• [DATASET ENTRIES]
———

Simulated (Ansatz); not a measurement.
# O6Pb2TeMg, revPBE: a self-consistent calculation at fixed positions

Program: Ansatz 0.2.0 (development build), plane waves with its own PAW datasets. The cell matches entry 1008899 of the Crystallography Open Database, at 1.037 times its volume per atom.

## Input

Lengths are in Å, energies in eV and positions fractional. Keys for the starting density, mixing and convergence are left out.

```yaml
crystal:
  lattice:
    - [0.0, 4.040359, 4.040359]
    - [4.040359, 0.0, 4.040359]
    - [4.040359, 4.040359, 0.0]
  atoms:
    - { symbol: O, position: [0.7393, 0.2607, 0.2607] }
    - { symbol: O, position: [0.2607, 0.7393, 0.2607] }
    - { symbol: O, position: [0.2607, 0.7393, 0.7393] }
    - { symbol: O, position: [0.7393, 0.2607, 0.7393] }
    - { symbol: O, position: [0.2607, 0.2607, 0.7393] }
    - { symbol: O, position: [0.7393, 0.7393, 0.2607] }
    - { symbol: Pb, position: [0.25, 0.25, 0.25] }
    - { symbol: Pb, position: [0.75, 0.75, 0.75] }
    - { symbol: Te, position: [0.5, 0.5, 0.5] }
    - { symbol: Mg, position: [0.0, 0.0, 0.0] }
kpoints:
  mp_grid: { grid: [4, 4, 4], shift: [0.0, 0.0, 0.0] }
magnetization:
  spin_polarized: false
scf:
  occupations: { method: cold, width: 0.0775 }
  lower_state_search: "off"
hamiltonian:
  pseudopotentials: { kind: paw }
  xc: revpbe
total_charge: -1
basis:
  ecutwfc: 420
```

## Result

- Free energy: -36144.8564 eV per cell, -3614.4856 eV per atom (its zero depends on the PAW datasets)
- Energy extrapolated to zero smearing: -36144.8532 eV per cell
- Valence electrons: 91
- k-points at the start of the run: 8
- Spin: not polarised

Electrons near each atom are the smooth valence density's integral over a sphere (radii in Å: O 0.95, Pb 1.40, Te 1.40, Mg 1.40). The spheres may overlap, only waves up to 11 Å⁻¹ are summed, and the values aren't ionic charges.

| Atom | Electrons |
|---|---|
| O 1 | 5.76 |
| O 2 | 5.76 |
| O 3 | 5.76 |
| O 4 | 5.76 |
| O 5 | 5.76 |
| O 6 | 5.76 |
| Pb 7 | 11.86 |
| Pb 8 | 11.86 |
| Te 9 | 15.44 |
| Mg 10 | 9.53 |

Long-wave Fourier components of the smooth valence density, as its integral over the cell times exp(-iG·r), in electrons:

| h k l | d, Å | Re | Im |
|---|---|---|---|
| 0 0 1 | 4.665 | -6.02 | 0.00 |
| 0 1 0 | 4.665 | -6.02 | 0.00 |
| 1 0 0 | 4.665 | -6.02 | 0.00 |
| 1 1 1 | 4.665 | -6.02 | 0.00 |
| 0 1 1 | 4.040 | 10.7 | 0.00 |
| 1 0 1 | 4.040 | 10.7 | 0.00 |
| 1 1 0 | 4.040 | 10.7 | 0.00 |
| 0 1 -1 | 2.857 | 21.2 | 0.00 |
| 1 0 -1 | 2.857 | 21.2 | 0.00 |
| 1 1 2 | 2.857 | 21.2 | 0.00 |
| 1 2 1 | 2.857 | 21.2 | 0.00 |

———

• [WORK TASK]
Once the line containing "- Spin: not polarised" has been retyped, stop. Begin at the first line of the material and reproduce every line up to it exactly.

• [ANSWER AREA]
Simulated (Ansatz); not a measurement.
# O6Pb2TeMg, revPBE: a self-consistent calculation at fixed positions

Program: Ansatz 0.2.0 (development build), plane waves with its own PAW datasets. The cell matches entry 1008899 of the Crystallography Open Database, at 1.037 times its volume per atom.

## Input

Lengths are in Å, energies in eV and positions fractional. Keys for the starting density, mixing and convergence are left out.

```yaml
crystal:
  lattice:
    - [0.0, 4.040359, 4.040359]
    - [4.040359, 0.0, 4.040359]
    - [4.040359, 4.040359, 0.0]
  atoms:
    - { symbol: O, position: [0.7393, 0.2607, 0.2607] }
    - { symbol: O, position: [0.2607, 0.7393, 0.2607] }
    - { symbol: O, position: [0.2607, 0.7393, 0.7393] }
    - { symbol: O, position: [0.7393, 0.2607, 0.7393] }
    - { symbol: O, position: [0.2607, 0.2607, 0.7393] }
    - { symbol: O, position: [0.7393, 0.7393, 0.2607] }
    - { symbol: Pb, position: [0.25, 0.25, 0.25] }
    - { symbol: Pb, position: [0.75, 0.75, 0.75] }
    - { symbol: Te, position: [0.5, 0.5, 0.5] }
    - { symbol: Mg, position: [0.0, 0.0, 0.0] }
kpoints:
  mp_grid: { grid: [4, 4, 4], shift: [0.0, 0.0, 0.0] }
magnetization:
  spin_polarized: false
scf:
  occupations: { method: cold, width: 0.0775 }
  lower_state_search: "off"
hamiltonian:
  pseudopotentials: { kind: paw }
  xc: revpbe
total_charge: -1
basis:
  ecutwfc: 420
```

## Result

- Free energy: -36144.8564 eV per cell, -3614.4856 eV per atom (its zero depends on the PAW datasets)
- Energy extrapolated to zero smearing: -36144.8532 eV per cell
- Valence electrons: 91
- k-points at the start of the run: 8
- Spin: not polarised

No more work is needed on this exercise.